Between the line containing "Harmonic thermodynamic functions" and the line containing "is an interpolation." lies a run of lines; give that run again exactly, with both of those lines, and nothing else from the entries below.

▸ INFORMATION PROVIDED
--------------------

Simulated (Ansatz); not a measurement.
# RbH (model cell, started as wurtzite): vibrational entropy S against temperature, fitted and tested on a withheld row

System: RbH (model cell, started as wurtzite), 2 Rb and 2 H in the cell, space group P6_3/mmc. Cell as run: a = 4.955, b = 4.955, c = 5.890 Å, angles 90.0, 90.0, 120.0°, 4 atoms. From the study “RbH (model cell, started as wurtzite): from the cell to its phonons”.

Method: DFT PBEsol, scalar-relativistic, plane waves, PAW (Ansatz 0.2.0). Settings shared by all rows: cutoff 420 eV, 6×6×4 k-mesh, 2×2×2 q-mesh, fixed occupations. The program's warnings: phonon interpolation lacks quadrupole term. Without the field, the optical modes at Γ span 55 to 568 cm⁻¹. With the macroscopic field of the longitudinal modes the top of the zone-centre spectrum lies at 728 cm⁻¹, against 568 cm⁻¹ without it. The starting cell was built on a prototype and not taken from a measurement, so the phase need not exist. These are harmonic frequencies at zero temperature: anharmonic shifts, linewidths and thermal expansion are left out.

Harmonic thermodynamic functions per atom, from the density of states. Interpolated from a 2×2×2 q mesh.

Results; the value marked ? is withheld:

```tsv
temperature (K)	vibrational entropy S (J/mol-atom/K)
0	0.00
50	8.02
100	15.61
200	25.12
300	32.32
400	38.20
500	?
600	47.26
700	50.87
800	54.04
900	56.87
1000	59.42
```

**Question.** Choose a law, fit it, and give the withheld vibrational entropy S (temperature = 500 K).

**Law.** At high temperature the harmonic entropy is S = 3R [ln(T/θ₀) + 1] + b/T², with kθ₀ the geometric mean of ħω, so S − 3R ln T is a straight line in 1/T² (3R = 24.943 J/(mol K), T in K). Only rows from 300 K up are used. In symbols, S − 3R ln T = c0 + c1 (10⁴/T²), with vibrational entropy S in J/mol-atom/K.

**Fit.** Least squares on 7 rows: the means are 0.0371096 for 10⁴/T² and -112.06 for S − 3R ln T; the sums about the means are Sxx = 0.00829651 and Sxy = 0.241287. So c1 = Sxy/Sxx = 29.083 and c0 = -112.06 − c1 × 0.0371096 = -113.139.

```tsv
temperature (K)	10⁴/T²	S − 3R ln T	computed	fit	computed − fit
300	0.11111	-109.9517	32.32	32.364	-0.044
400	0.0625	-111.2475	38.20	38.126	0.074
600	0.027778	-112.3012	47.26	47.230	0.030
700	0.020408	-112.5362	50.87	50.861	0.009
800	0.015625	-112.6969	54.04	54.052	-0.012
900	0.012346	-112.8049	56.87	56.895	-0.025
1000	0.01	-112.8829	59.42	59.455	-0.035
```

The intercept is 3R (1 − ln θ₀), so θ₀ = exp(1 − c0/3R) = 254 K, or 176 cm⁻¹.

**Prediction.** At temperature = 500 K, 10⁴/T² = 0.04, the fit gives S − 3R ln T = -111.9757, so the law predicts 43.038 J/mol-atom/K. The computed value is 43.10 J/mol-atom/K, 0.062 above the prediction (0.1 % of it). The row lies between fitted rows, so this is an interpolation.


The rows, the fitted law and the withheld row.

--------------------

▸ TASK RESULT
Harmonic thermodynamic functions per atom, from the density of states. Interpolated from a 2×2×2 q mesh.

Results; the value marked ? is withheld:

```tsv
temperature (K)	vibrational entropy S (J/mol-atom/K)
0	0.00
50	8.02
100	15.61
200	25.12
300	32.32
400	38.20
500	?
600	47.26
700	50.87
800	54.04
900	56.87
1000	59.42
```

**Question.** Choose a law, fit it, and give the withheld vibrational entropy S (temperature = 500 K).

**Law.** At high temperature the harmonic entropy is S = 3R [ln(T/θ₀) + 1] + b/T², with kθ₀ the geometric mean of ħω, so S − 3R ln T is a straight line in 1/T² (3R = 24.943 J/(mol K), T in K). Only rows from 300 K up are used. In symbols, S − 3R ln T = c0 + c1 (10⁴/T²), with vibrational entropy S in J/mol-atom/K.

**Fit.** Least squares on 7 rows: the means are 0.0371096 for 10⁴/T² and -112.06 for S − 3R ln T; the sums about the means are Sxx = 0.00829651 and Sxy = 0.241287. So c1 = Sxy/Sxx = 29.083 and c0 = -112.06 − c1 × 0.0371096 = -113.139.

```tsv
temperature (K)	10⁴/T²	S − 3R ln T	computed	fit	computed − fit
300	0.11111	-109.9517	32.32	32.364	-0.044
400	0.0625	-111.2475	38.20	38.126	0.074
600	0.027778	-112.3012	47.26	47.230	0.030
700	0.020408	-112.5362	50.87	50.861	0.009
800	0.015625	-112.6969	54.04	54.052	-0.012
900	0.012346	-112.8049	56.87	56.895	-0.025
1000	0.01	-112.8829	59.42	59.455	-0.035
```

The intercept is 3R (1 − ln θ₀), so θ₀ = exp(1 − c0/3R) = 254 K, or 176 cm⁻¹.

**Prediction.** At temperature = 500 K, 10⁴/T² = 0.04, the fit gives S − 3R ln T = -111.9757, so the law predicts 43.038 J/mol-atom/K. The computed value is 43.10 J/mol-atom/K, 0.062 above the prediction (0.1 % of it). The row lies between fitted rows, so this is an interpolation.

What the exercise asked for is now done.